___

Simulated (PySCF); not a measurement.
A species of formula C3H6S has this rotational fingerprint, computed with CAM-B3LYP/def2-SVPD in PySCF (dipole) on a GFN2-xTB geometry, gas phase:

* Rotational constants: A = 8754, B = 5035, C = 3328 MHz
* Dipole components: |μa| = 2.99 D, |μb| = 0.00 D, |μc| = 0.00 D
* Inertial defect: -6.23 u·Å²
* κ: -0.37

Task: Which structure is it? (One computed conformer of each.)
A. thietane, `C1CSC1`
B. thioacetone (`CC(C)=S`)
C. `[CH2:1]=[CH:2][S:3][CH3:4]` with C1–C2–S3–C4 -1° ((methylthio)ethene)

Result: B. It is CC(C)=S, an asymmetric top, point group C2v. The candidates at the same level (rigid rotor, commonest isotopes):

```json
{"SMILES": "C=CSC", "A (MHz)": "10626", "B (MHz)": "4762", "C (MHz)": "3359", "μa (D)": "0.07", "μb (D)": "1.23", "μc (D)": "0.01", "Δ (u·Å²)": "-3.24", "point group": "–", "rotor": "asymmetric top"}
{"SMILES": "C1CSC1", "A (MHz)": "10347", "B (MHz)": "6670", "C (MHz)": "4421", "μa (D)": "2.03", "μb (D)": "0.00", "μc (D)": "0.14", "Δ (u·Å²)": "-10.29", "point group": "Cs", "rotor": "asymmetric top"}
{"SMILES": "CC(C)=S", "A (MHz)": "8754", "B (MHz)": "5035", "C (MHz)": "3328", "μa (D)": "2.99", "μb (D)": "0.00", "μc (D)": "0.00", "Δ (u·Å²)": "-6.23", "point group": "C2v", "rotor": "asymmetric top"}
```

___

Work request:
Line by line, set the records above down again exactly.

Expected answer:
Simulated (PySCF); not a measurement.
A species of formula C3H6S has this rotational fingerprint, computed with CAM-B3LYP/def2-SVPD in PySCF (dipole) on a GFN2-xTB geometry, gas phase:

* Rotational constants: A = 8754, B = 5035, C = 3328 MHz
* Dipole components: |μa| = 2.99 D, |μb| = 0.00 D, |μc| = 0.00 D
* Inertial defect: -6.23 u·Å²
* κ: -0.37

Task: Which structure is it? (One computed conformer of each.)
A. thietane, `C1CSC1`
B. thioacetone (`CC(C)=S`)
C. `[CH2:1]=[CH:2][S:3][CH3:4]` with C1–C2–S3–C4 -1° ((methylthio)ethene)

Result: B. It is CC(C)=S, an asymmetric top, point group C2v. The candidates at the same level (rigid rotor, commonest isotopes):

```json
{"SMILES": "C=CSC", "A (MHz)": "10626", "B (MHz)": "4762", "C (MHz)": "3359", "μa (D)": "0.07", "μb (D)": "1.23", "μc (D)": "0.01", "Δ (u·Å²)": "-3.24", "point group": "–", "rotor": "asymmetric top"}
{"SMILES": "C1CSC1", "A (MHz)": "10347", "B (MHz)": "6670", "C (MHz)": "4421", "μa (D)": "2.03", "μb (D)": "0.00", "μc (D)": "0.14", "Δ (u·Å²)": "-10.29", "point group": "Cs", "rotor": "asymmetric top"}
{"SMILES": "CC(C)=S", "A (MHz)": "8754", "B (MHz)": "5035", "C (MHz)": "3328", "μa (D)": "2.99", "μb (D)": "0.00", "μc (D)": "0.00", "Δ (u·Å²)": "-6.23", "point group": "C2v", "rotor": "asymmetric top"}
```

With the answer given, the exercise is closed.